• Action item: Please reproduce the entries below exactly, starting at the first line and ending with the line that holds "Taking a parabola".

• Provided material:
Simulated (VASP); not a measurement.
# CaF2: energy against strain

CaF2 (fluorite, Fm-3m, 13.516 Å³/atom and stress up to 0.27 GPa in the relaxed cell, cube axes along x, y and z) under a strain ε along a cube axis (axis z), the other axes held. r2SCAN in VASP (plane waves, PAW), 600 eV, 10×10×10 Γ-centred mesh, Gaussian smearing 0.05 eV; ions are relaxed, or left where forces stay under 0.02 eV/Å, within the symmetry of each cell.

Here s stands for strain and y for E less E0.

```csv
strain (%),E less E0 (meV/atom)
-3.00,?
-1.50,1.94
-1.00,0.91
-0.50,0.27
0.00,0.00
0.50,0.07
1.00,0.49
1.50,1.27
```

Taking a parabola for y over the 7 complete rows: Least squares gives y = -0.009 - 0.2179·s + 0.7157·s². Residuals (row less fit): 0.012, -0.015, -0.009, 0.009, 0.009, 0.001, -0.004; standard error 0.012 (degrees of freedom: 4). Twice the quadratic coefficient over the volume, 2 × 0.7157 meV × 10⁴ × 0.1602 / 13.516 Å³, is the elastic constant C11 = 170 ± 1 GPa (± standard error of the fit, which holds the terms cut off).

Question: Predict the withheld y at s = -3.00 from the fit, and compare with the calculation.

• Task answer:
Simulated (VASP); not a measurement.
# CaF2: energy against strain

CaF2 (fluorite, Fm-3m, 13.516 Å³/atom and stress up to 0.27 GPa in the relaxed cell, cube axes along x, y and z) under a strain ε along a cube axis (axis z), the other axes held. r2SCAN in VASP (plane waves, PAW), 600 eV, 10×10×10 Γ-centred mesh, Gaussian smearing 0.05 eV; ions are relaxed, or left where forces stay under 0.02 eV/Å, within the symmetry of each cell.

Here s stands for strain and y for E less E0.

```csv
strain (%),E less E0 (meV/atom)
-3.00,?
-1.50,1.94
-1.00,0.91
-0.50,0.27
0.00,0.00
0.50,0.07
1.00,0.49
1.50,1.27
```

Taking a parabola for y over the 7 complete rows: Least squares gives y = -0.009 - 0.2179·s + 0.7157·s². Residuals (row less fit): 0.012, -0.015, -0.009, 0.009, 0.009, 0.001, -0.004; standard error 0.012 (degrees of freedom: 4). Twice the quadratic coefficient over the volume, 2 × 0.7157 meV × 10⁴ × 0.1602 / 13.516 Å³, is the elastic constant C11 = 170 ± 1 GPa (± standard error of the fit, which holds the terms cut off).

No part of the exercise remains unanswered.